* _Record set_
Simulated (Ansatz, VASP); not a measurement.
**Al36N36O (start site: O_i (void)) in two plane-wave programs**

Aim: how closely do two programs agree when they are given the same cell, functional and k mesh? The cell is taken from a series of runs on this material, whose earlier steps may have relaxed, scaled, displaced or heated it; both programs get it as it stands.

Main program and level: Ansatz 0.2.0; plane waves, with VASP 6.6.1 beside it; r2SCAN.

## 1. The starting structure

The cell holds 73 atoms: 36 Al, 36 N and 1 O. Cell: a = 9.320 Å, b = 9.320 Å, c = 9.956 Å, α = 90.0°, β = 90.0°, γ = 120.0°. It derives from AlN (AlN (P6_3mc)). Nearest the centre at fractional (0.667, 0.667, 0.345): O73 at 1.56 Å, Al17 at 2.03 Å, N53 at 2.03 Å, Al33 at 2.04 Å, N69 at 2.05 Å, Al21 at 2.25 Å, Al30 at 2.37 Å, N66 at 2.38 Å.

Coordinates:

* _Requirement_
Begin at the line above that has "two plane-wave programs**" and stop after the line that has "Aim: how closely", copying each line exactly and adding nothing else.

* _Written response_
**Al36N36O (start site: O_i (void)) in two plane-wave programs**

Aim: how closely do two programs agree when they are given the same cell, functional and k mesh? The cell is taken from a series of runs on this material, whose earlier steps may have relaxed, scaled, displaced or heated it; both programs get it as it stands.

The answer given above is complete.